*** Opening DATA FOR ANALYSIS ***
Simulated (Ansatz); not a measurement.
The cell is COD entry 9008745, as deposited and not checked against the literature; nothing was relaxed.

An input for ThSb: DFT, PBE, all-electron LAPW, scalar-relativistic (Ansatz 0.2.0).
*** Closing DATA FOR ANALYSIS ***

* [WORK REQUEST]: Your answer should be exactly the lines of the data above, from the first through the line containing "The cell is".

* [WRITTEN RESPONSE]:
Simulated (Ansatz); not a measurement.
The cell is COD entry 9008745, as deposited and not checked against the literature; nothing was relaxed.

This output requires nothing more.